**WORK TASK**
Look in the material below for the line with "Electrons near each" and the line with "Sc 3 | 9.48 |", then set down exactly those two lines and all lines between, nothing more.

**SUPPLIED DATA**
■ ■ ■ ■ ■ ■ ■

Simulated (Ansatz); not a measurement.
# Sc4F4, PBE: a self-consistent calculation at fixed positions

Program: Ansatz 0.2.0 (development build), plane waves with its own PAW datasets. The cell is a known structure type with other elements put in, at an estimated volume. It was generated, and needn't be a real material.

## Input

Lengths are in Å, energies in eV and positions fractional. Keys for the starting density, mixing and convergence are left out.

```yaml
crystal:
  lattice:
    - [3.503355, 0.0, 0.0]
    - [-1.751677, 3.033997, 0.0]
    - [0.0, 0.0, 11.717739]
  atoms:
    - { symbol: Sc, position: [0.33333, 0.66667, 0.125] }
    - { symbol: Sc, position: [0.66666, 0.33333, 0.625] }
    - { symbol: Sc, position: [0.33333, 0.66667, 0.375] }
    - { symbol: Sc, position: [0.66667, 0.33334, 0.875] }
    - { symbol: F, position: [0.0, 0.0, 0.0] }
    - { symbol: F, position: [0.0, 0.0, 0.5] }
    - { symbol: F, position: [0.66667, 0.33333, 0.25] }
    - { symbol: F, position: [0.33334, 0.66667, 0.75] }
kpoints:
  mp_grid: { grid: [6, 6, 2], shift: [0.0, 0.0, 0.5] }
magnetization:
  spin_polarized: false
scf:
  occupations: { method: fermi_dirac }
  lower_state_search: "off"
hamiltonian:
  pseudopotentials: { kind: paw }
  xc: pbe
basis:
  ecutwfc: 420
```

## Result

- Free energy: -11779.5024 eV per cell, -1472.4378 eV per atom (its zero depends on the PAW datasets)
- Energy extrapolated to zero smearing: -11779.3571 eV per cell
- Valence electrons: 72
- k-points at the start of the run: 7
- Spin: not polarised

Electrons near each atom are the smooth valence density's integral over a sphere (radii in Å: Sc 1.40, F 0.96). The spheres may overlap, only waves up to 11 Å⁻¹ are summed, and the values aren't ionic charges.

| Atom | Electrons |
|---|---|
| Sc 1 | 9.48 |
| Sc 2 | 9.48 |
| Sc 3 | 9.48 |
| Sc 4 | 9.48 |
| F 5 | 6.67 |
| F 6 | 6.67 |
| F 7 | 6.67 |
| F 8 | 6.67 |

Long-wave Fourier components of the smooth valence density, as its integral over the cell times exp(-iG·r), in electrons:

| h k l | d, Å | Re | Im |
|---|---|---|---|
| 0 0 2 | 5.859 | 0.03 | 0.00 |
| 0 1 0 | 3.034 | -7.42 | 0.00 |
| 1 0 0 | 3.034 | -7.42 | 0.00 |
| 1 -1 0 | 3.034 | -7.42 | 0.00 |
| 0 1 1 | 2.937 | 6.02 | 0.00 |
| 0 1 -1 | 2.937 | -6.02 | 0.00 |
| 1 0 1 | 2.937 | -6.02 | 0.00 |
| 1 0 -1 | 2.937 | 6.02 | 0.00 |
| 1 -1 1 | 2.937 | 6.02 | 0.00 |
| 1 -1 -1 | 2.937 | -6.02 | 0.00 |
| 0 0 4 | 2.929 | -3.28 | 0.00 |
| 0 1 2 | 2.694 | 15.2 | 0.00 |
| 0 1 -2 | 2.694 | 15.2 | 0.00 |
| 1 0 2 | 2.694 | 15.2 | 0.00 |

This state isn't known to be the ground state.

■ ■ ■ ■ ■ ■ ■

**SOLUTION**
Electrons near each atom are the smooth valence density's integral over a sphere (radii in Å: Sc 1.40, F 0.96). The spheres may overlap, only waves up to 11 Å⁻¹ are summed, and the values aren't ionic charges.

| Atom | Electrons |
|---|---|
| Sc 1 | 9.48 |
| Sc 2 | 9.48 |
| Sc 3 | 9.48 |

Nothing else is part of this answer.